* Assignment *
Start the output with the opening line of the listing below and continue, reproducing each line exactly, up to and including the line that contains "[Logs are printed".

━━━

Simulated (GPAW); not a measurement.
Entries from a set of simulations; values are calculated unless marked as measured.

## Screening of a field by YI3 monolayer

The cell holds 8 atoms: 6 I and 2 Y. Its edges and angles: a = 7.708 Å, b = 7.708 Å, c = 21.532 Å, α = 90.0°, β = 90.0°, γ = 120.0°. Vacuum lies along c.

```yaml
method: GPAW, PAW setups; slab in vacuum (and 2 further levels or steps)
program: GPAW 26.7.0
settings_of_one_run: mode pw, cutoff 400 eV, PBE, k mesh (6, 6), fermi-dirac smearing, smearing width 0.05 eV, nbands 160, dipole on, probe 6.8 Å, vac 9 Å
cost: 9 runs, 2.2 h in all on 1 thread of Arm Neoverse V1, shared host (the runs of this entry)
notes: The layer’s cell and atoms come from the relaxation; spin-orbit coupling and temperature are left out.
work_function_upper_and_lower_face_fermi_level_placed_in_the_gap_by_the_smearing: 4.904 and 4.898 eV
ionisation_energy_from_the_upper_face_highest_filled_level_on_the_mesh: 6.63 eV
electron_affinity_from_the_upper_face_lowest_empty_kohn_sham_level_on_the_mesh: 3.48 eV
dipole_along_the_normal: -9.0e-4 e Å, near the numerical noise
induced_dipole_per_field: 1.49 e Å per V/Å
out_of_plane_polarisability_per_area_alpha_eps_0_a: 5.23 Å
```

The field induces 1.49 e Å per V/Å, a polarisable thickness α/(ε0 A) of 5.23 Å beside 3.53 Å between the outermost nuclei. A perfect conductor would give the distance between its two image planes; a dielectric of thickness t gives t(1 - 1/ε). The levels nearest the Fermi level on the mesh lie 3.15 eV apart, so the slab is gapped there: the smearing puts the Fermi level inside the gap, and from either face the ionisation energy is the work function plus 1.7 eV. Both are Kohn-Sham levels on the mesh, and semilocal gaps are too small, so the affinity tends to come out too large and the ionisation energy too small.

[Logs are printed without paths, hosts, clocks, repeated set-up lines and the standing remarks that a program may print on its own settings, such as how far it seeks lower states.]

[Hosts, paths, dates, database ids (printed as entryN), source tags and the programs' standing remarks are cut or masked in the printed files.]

━━━

* Task result *
Simulated (GPAW); not a measurement.
Entries from a set of simulations; values are calculated unless marked as measured.

## Screening of a field by YI3 monolayer

The cell holds 8 atoms: 6 I and 2 Y. Its edges and angles: a = 7.708 Å, b = 7.708 Å, c = 21.532 Å, α = 90.0°, β = 90.0°, γ = 120.0°. Vacuum lies along c.

```yaml
method: GPAW, PAW setups; slab in vacuum (and 2 further levels or steps)
program: GPAW 26.7.0
settings_of_one_run: mode pw, cutoff 400 eV, PBE, k mesh (6, 6), fermi-dirac smearing, smearing width 0.05 eV, nbands 160, dipole on, probe 6.8 Å, vac 9 Å
cost: 9 runs, 2.2 h in all on 1 thread of Arm Neoverse V1, shared host (the runs of this entry)
notes: The layer’s cell and atoms come from the relaxation; spin-orbit coupling and temperature are left out.
work_function_upper_and_lower_face_fermi_level_placed_in_the_gap_by_the_smearing: 4.904 and 4.898 eV
ionisation_energy_from_the_upper_face_highest_filled_level_on_the_mesh: 6.63 eV
electron_affinity_from_the_upper_face_lowest_empty_kohn_sham_level_on_the_mesh: 3.48 eV
dipole_along_the_normal: -9.0e-4 e Å, near the numerical noise
induced_dipole_per_field: 1.49 e Å per V/Å
out_of_plane_polarisability_per_area_alpha_eps_0_a: 5.23 Å
```

The field induces 1.49 e Å per V/Å, a polarisable thickness α/(ε0 A) of 5.23 Å beside 3.53 Å between the outermost nuclei. A perfect conductor would give the distance between its two image planes; a dielectric of thickness t gives t(1 - 1/ε). The levels nearest the Fermi level on the mesh lie 3.15 eV apart, so the slab is gapped there: the smearing puts the Fermi level inside the gap, and from either face the ionisation energy is the work function plus 1.7 eV. Both are Kohn-Sham levels on the mesh, and semilocal gaps are too small, so the affinity tends to come out too large and the ionisation energy too small.

[Logs are printed without paths, hosts, clocks, repeated set-up lines and the standing remarks that a program may print on its own settings, such as how far it seeks lower states.]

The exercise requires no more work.